EXCERPTED RECORDS →
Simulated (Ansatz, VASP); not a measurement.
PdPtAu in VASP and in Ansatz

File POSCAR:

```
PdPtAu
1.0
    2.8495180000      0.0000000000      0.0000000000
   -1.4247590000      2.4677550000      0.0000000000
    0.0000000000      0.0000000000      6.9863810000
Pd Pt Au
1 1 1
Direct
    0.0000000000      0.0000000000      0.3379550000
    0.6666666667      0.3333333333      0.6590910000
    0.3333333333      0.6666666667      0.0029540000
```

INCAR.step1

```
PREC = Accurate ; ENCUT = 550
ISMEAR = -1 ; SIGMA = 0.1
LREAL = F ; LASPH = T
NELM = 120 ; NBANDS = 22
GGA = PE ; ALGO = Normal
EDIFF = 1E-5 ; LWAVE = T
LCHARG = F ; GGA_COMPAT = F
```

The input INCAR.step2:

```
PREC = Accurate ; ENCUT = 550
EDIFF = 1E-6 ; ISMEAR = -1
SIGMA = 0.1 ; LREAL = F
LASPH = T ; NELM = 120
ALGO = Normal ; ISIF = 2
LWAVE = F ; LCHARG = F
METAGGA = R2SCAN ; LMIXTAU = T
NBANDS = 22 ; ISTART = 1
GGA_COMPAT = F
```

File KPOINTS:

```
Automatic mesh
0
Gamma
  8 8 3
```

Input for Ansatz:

WORK ITEM → Each line of the material should be repeated exactly as it reads.

WRITTEN RESPONSE →
Simulated (Ansatz, VASP); not a measurement.
PdPtAu in VASP and in Ansatz

File POSCAR:

```
PdPtAu
1.0
    2.8495180000      0.0000000000      0.0000000000
   -1.4247590000      2.4677550000      0.0000000000
    0.0000000000      0.0000000000      6.9863810000
Pd Pt Au
1 1 1
Direct
    0.0000000000      0.0000000000      0.3379550000
    0.6666666667      0.3333333333      0.6590910000
    0.3333333333      0.6666666667      0.0029540000
```

INCAR.step1

```
PREC = Accurate ; ENCUT = 550
ISMEAR = -1 ; SIGMA = 0.1
LREAL = F ; LASPH = T
NELM = 120 ; NBANDS = 22
GGA = PE ; ALGO = Normal
EDIFF = 1E-5 ; LWAVE = T
LCHARG = F ; GGA_COMPAT = F
```

The input INCAR.step2:

```
PREC = Accurate ; ENCUT = 550
EDIFF = 1E-6 ; ISMEAR = -1
SIGMA = 0.1 ; LREAL = F
LASPH = T ; NELM = 120
ALGO = Normal ; ISIF = 2
LWAVE = F ; LCHARG = F
METAGGA = R2SCAN ; LMIXTAU = T
NBANDS = 22 ; ISTART = 1
GGA_COMPAT = F
```

File KPOINTS:

```
Automatic mesh
0
Gamma
  8 8 3
```

Input for Ansatz:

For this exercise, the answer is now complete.